- Task item
In the entries below, find the line with "Entries from a" and the line with "BeCoCl6: relaxing a". Print those two and everything between them exactly, and nothing else.

- Available data
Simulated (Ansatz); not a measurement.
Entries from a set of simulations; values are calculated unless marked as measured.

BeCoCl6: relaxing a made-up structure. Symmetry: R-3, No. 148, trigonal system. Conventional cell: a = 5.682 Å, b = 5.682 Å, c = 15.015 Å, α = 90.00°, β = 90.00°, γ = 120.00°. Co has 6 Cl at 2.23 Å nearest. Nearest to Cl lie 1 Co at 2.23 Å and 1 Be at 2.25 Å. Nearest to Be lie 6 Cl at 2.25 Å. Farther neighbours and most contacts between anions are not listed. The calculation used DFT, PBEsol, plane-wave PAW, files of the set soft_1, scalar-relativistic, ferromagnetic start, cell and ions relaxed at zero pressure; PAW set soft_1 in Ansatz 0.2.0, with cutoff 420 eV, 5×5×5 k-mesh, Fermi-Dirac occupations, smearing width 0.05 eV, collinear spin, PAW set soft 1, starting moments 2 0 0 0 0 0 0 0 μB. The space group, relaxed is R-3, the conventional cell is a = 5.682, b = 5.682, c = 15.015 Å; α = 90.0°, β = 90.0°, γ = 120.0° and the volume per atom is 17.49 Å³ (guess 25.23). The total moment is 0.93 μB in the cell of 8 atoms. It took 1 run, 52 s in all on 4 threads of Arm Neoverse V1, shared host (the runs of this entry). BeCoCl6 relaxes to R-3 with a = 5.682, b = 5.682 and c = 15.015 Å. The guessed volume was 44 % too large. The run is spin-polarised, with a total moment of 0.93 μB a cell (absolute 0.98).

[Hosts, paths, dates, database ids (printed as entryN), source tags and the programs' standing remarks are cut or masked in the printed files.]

- Solution
Entries from a set of simulations; values are calculated unless marked as measured.

BeCoCl6: relaxing a made-up structure. Symmetry: R-3, No. 148, trigonal system. Conventional cell: a = 5.682 Å, b = 5.682 Å, c = 15.015 Å, α = 90.00°, β = 90.00°, γ = 120.00°. Co has 6 Cl at 2.23 Å nearest. Nearest to Cl lie 1 Co at 2.23 Å and 1 Be at 2.25 Å. Nearest to Be lie 6 Cl at 2.25 Å. Farther neighbours and most contacts between anions are not listed. The calculation used DFT, PBEsol, plane-wave PAW, files of the set soft_1, scalar-relativistic, ferromagnetic start, cell and ions relaxed at zero pressure; PAW set soft_1 in Ansatz 0.2.0, with cutoff 420 eV, 5×5×5 k-mesh, Fermi-Dirac occupations, smearing width 0.05 eV, collinear spin, PAW set soft 1, starting moments 2 0 0 0 0 0 0 0 μB. The space group, relaxed is R-3, the conventional cell is a = 5.682, b = 5.682, c = 15.015 Å; α = 90.0°, β = 90.0°, γ = 120.0° and the volume per atom is 17.49 Å³ (guess 25.23). The total moment is 0.93 μB in the cell of 8 atoms. It took 1 run, 52 s in all on 4 threads of Arm Neoverse V1, shared host (the runs of this entry). BeCoCl6 relaxes to R-3 with a = 5.682, b = 5.682 and c = 15.015 Å. The guessed volume was 44 % too large. The run is spin-polarised, with a total moment of 0.93 μB a cell (absolute 0.98).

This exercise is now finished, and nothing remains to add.